[Work item] Print all of the data exactly as written.

* * * * *

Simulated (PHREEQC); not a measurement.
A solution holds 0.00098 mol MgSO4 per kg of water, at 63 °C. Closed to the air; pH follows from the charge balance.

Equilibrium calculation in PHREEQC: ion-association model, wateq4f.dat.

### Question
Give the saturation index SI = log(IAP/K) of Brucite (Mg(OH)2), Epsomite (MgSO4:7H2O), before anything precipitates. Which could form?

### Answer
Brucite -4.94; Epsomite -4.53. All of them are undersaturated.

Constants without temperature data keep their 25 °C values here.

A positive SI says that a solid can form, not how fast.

* * * * *

[Written solution]
Simulated (PHREEQC); not a measurement.
A solution holds 0.00098 mol MgSO4 per kg of water, at 63 °C. Closed to the air; pH follows from the charge balance.

Equilibrium calculation in PHREEQC: ion-association model, wateq4f.dat.

### Question
Give the saturation index SI = log(IAP/K) of Brucite (Mg(OH)2), Epsomite (MgSO4:7H2O), before anything precipitates. Which could form?

### Answer
Brucite -4.94; Epsomite -4.53. All of them are undersaturated.

Constants without temperature data keep their 25 °C values here.

A positive SI says that a solid can form, not how fast.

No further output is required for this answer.